- REQUIREMENT
All lines before the one containing "Space group F-43m", plus that line itself, are to be printed exactly as they appear below.

# # # # #

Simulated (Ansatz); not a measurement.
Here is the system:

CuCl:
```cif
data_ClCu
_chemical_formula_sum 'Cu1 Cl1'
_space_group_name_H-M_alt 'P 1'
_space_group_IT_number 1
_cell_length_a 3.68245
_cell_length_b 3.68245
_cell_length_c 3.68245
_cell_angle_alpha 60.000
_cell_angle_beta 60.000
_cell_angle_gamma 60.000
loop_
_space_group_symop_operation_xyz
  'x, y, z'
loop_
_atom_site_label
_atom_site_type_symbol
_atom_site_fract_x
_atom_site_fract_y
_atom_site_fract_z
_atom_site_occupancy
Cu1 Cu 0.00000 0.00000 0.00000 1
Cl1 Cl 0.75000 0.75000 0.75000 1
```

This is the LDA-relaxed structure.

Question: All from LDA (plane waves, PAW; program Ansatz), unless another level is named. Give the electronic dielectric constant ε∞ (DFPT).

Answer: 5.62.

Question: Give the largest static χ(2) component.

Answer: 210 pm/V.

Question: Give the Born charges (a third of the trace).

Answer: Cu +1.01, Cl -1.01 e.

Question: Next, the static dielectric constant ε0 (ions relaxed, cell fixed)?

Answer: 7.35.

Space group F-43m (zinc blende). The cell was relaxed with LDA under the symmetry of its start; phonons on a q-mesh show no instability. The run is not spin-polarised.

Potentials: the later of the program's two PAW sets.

# # # # #

- EXERCISE ANSWER
Simulated (Ansatz); not a measurement.
Here is the system:

CuCl:
```cif
data_ClCu
_chemical_formula_sum 'Cu1 Cl1'
_space_group_name_H-M_alt 'P 1'
_space_group_IT_number 1
_cell_length_a 3.68245
_cell_length_b 3.68245
_cell_length_c 3.68245
_cell_angle_alpha 60.000
_cell_angle_beta 60.000
_cell_angle_gamma 60.000
loop_
_space_group_symop_operation_xyz
  'x, y, z'
loop_
_atom_site_label
_atom_site_type_symbol
_atom_site_fract_x
_atom_site_fract_y
_atom_site_fract_z
_atom_site_occupancy
Cu1 Cu 0.00000 0.00000 0.00000 1
Cl1 Cl 0.75000 0.75000 0.75000 1
```

This is the LDA-relaxed structure.

Question: All from LDA (plane waves, PAW; program Ansatz), unless another level is named. Give the electronic dielectric constant ε∞ (DFPT).

Answer: 5.62.

Question: Give the largest static χ(2) component.

Answer: 210 pm/V.

Question: Give the Born charges (a third of the trace).

Answer: Cu +1.01, Cl -1.01 e.

Question: Next, the static dielectric constant ε0 (ions relaxed, cell fixed)?

Answer: 7.35.

Space group F-43m (zinc blende). The cell was relaxed with LDA under the symmetry of its start; phonons on a q-mesh show no instability. The run is not spin-polarised.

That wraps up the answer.